Taking the first line of the listing as the start and the line containing "YbSiH in Ansatz, relaxation" as the end, reproduce everything in between exactly, both ends included.

*SOURCE DATA*

..............................

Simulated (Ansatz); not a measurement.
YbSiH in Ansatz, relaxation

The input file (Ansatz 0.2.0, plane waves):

..............................

*EXPECTED ANSWER*
Simulated (Ansatz); not a measurement.
YbSiH in Ansatz, relaxation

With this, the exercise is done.